ASSIGNMENT:
Output, without any change, the listing below from its opening line up to and including the line with "## LaB6: transverse stress against strain".

┏━━

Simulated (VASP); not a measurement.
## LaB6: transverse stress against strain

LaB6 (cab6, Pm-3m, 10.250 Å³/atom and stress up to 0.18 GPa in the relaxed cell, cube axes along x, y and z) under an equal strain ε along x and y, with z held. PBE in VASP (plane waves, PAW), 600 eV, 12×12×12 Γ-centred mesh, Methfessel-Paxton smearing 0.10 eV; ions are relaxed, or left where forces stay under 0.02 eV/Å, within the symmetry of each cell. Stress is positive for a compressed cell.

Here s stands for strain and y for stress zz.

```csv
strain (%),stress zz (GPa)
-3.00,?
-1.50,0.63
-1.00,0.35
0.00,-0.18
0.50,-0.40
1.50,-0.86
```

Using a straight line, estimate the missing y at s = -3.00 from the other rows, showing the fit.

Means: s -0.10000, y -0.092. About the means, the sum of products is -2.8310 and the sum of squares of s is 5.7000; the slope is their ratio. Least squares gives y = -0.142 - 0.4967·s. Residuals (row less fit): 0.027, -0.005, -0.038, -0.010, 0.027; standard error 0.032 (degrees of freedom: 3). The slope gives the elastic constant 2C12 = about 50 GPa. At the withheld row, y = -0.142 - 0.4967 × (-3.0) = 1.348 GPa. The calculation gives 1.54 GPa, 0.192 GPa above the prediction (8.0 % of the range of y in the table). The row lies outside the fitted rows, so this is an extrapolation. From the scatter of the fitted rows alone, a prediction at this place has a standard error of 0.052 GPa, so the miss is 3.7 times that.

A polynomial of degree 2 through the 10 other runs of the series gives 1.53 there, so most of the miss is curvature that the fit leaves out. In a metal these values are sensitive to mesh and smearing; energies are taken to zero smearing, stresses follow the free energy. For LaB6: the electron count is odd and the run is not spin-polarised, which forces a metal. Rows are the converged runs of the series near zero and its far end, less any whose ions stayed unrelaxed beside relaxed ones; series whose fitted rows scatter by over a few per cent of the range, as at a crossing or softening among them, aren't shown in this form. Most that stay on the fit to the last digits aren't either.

┗━━

RESPONSE:
Simulated (VASP); not a measurement.
## LaB6: transverse stress against strain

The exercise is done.